Assignment
In the listing below, find the line with "(D) RbCo2As2, I4/mmm", then repeat exactly every line from the top through that one.

------------------------------------

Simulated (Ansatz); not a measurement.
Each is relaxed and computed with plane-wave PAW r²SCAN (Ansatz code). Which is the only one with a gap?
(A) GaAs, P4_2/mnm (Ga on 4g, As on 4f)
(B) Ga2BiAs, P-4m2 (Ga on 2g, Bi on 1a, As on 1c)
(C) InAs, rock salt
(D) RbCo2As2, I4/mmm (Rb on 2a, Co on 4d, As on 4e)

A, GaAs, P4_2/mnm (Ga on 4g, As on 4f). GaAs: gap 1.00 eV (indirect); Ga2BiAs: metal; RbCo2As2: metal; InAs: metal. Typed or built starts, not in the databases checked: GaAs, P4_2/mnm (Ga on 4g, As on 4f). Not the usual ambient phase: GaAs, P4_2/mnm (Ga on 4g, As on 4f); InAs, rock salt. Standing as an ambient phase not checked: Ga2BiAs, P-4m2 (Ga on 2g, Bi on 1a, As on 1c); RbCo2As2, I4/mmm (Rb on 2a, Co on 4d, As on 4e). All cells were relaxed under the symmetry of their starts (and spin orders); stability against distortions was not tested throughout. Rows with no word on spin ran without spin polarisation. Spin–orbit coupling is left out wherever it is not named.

------------------------------------

Task result
Simulated (Ansatz); not a measurement.
Each is relaxed and computed with plane-wave PAW r²SCAN (Ansatz code). Which is the only one with a gap?
(A) GaAs, P4_2/mnm (Ga on 4g, As on 4f)
(B) Ga2BiAs, P-4m2 (Ga on 2g, Bi on 1a, As on 1c)
(C) InAs, rock salt
(D) RbCo2As2, I4/mmm (Rb on 2a, Co on 4d, As on 4e)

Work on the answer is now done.